*DATA*.
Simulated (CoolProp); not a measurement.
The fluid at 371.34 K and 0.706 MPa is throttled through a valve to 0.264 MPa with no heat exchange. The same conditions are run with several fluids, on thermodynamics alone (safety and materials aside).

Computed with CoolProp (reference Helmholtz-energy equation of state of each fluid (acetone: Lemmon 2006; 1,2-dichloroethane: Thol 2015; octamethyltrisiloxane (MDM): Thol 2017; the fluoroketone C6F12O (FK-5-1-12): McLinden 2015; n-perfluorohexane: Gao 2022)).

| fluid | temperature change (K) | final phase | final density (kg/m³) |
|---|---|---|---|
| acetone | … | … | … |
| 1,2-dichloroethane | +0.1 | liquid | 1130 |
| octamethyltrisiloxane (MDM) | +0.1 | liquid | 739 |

*WORK ITEM*. Your answer should be the records above, set down exactly.

*WRITTEN REPLY*.
Simulated (CoolProp); not a measurement.
The fluid at 371.34 K and 0.706 MPa is throttled through a valve to 0.264 MPa with no heat exchange. The same conditions are run with several fluids, on thermodynamics alone (safety and materials aside).

Computed with CoolProp (reference Helmholtz-energy equation of state of each fluid (acetone: Lemmon 2006; 1,2-dichloroethane: Thol 2015; octamethyltrisiloxane (MDM): Thol 2017; the fluoroketone C6F12O (FK-5-1-12): McLinden 2015; n-perfluorohexane: Gao 2022)).

| fluid | temperature change (K) | final phase | final density (kg/m³) |
|---|---|---|---|
| acetone | … | … | … |
| 1,2-dichloroethane | +0.1 | liquid | 1130 |
| octamethyltrisiloxane (MDM) | +0.1 | liquid | 739 |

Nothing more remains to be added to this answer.